#### [Dataset content]
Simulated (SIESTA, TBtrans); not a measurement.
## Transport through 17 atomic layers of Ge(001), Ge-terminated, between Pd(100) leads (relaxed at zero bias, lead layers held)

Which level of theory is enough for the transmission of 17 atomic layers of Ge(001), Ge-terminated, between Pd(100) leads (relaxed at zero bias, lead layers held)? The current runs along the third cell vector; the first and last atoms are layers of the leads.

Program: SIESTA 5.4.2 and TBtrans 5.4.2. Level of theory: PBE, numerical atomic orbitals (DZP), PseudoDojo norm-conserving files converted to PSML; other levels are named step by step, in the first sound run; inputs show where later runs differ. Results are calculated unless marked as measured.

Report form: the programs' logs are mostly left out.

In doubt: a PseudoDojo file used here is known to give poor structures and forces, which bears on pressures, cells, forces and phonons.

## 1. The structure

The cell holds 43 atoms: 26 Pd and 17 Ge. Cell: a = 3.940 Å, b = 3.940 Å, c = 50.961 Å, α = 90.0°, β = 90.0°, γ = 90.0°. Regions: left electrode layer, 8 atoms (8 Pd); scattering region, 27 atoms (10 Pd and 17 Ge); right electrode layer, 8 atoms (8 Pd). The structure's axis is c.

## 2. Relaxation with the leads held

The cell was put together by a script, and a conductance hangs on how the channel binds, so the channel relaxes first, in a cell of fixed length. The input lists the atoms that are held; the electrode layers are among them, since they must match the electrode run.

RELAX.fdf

#### [Brief]
Reproduce the material exactly. Every line must match.

#### [Exercise solution]
Simulated (SIESTA, TBtrans); not a measurement.
## Transport through 17 atomic layers of Ge(001), Ge-terminated, between Pd(100) leads (relaxed at zero bias, lead layers held)

Which level of theory is enough for the transmission of 17 atomic layers of Ge(001), Ge-terminated, between Pd(100) leads (relaxed at zero bias, lead layers held)? The current runs along the third cell vector; the first and last atoms are layers of the leads.

Program: SIESTA 5.4.2 and TBtrans 5.4.2. Level of theory: PBE, numerical atomic orbitals (DZP), PseudoDojo norm-conserving files converted to PSML; other levels are named step by step, in the first sound run; inputs show where later runs differ. Results are calculated unless marked as measured.

Report form: the programs' logs are mostly left out.

In doubt: a PseudoDojo file used here is known to give poor structures and forces, which bears on pressures, cells, forces and phonons.

## 1. The structure

The cell holds 43 atoms: 26 Pd and 17 Ge. Cell: a = 3.940 Å, b = 3.940 Å, c = 50.961 Å, α = 90.0°, β = 90.0°, γ = 90.0°. Regions: left electrode layer, 8 atoms (8 Pd); scattering region, 27 atoms (10 Pd and 17 Ge); right electrode layer, 8 atoms (8 Pd). The structure's axis is c.

## 2. Relaxation with the leads held

The cell was put together by a script, and a conductance hangs on how the channel binds, so the channel relaxes first, in a cell of fixed length. The input lists the atoms that are held; the electrode layers are among them, since they must match the electrode run.

RELAX.fdf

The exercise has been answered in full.